▶ Task item: Output the records exactly, with no line skipped.

▶ Entries shown:
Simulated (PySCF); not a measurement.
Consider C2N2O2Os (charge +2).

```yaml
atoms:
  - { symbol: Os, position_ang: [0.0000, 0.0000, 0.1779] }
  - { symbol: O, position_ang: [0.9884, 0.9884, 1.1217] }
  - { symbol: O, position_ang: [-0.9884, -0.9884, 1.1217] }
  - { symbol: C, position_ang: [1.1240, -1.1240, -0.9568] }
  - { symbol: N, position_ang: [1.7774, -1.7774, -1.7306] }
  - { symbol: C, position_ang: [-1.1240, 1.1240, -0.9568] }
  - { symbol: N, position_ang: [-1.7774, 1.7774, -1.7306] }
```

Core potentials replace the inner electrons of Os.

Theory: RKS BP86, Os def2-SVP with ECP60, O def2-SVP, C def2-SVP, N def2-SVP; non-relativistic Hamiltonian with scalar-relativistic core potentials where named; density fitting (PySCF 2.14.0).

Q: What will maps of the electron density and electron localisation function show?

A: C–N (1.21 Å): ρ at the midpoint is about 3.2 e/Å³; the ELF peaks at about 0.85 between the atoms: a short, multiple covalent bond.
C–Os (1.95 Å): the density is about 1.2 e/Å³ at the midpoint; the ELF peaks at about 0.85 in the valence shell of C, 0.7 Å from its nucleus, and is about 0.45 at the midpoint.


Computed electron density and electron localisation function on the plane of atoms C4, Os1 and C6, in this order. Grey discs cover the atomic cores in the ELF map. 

▶ Solution:
Simulated (PySCF); not a measurement.
Consider C2N2O2Os (charge +2).

```yaml
atoms:
  - { symbol: Os, position_ang: [0.0000, 0.0000, 0.1779] }
  - { symbol: O, position_ang: [0.9884, 0.9884, 1.1217] }
  - { symbol: O, position_ang: [-0.9884, -0.9884, 1.1217] }
  - { symbol: C, position_ang: [1.1240, -1.1240, -0.9568] }
  - { symbol: N, position_ang: [1.7774, -1.7774, -1.7306] }
  - { symbol: C, position_ang: [-1.1240, 1.1240, -0.9568] }
  - { symbol: N, position_ang: [-1.7774, 1.7774, -1.7306] }
```

Core potentials replace the inner electrons of Os.

Theory: RKS BP86, Os def2-SVP with ECP60, O def2-SVP, C def2-SVP, N def2-SVP; non-relativistic Hamiltonian with scalar-relativistic core potentials where named; density fitting (PySCF 2.14.0).

Q: What will maps of the electron density and electron localisation function show?

A: C–N (1.21 Å): ρ at the midpoint is about 3.2 e/Å³; the ELF peaks at about 0.85 between the atoms: a short, multiple covalent bond.
C–Os (1.95 Å): the density is about 1.2 e/Å³ at the midpoint; the ELF peaks at about 0.85 in the valence shell of C, 0.7 Å from its nucleus, and is about 0.45 at the midpoint.


Computed electron density and electron localisation function on the plane of atoms C4, Os1 and C6, in this order. Grey discs cover the atomic cores in the ELF map. 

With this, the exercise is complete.